☆ ☆ ☆ ☆ ☆ ☆ ☆

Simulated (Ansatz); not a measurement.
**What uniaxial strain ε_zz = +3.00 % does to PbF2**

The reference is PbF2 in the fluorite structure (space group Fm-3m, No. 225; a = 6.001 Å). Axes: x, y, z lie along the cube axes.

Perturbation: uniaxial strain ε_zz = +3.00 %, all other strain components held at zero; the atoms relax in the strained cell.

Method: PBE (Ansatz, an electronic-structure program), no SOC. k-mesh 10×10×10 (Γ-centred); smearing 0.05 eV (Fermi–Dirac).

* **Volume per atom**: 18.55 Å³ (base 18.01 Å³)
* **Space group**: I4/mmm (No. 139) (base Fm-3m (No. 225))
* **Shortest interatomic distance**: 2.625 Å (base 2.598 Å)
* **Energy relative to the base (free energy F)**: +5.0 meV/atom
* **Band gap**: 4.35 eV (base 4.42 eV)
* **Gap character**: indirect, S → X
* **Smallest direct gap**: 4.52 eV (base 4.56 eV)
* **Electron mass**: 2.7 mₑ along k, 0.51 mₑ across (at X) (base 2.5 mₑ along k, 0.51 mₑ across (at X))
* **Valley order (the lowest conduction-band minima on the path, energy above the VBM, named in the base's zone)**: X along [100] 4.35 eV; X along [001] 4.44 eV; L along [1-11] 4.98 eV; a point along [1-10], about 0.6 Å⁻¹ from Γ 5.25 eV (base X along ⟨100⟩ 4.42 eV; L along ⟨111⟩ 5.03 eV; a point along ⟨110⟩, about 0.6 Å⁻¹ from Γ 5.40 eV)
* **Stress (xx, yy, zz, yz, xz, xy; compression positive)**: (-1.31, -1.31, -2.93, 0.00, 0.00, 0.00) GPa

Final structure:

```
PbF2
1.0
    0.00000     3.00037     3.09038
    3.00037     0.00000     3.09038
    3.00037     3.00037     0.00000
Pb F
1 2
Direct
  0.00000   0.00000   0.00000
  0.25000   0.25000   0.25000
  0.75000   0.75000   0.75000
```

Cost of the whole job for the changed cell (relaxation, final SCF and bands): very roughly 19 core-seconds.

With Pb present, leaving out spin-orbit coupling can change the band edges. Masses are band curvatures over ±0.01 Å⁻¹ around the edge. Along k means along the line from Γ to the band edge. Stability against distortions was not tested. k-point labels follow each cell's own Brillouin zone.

☆ ☆ ☆ ☆ ☆ ☆ ☆

Emit an exact copy of the lines spanning the start of the records to the line containing "across (at X))", inclusive, and no other output.

### Task answer
Simulated (Ansatz); not a measurement.
**What uniaxial strain ε_zz = +3.00 % does to PbF2**

The reference is PbF2 in the fluorite structure (space group Fm-3m, No. 225; a = 6.001 Å). Axes: x, y, z lie along the cube axes.

Perturbation: uniaxial strain ε_zz = +3.00 %, all other strain components held at zero; the atoms relax in the strained cell.

Method: PBE (Ansatz, an electronic-structure program), no SOC. k-mesh 10×10×10 (Γ-centred); smearing 0.05 eV (Fermi–Dirac).

* **Volume per atom**: 18.55 Å³ (base 18.01 Å³)
* **Space group**: I4/mmm (No. 139) (base Fm-3m (No. 225))
* **Shortest interatomic distance**: 2.625 Å (base 2.598 Å)
* **Energy relative to the base (free energy F)**: +5.0 meV/atom
* **Band gap**: 4.35 eV (base 4.42 eV)
* **Gap character**: indirect, S → X
* **Smallest direct gap**: 4.52 eV (base 4.56 eV)
* **Electron mass**: 2.7 mₑ along k, 0.51 mₑ across (at X) (base 2.5 mₑ along k, 0.51 mₑ across (at X))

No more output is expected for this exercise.